* **Extracted material**:
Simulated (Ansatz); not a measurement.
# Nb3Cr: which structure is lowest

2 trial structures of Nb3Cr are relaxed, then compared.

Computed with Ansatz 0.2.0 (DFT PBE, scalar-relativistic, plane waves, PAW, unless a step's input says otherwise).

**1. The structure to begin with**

* **Activity**: Line by line, write out the records above exactly.

* **Problem solution**:
Simulated (Ansatz); not a measurement.
# Nb3Cr: which structure is lowest

2 trial structures of Nb3Cr are relaxed, then compared.

Computed with Ansatz 0.2.0 (DFT PBE, scalar-relativistic, plane waves, PAW, unless a step's input says otherwise).

**1. The structure to begin with**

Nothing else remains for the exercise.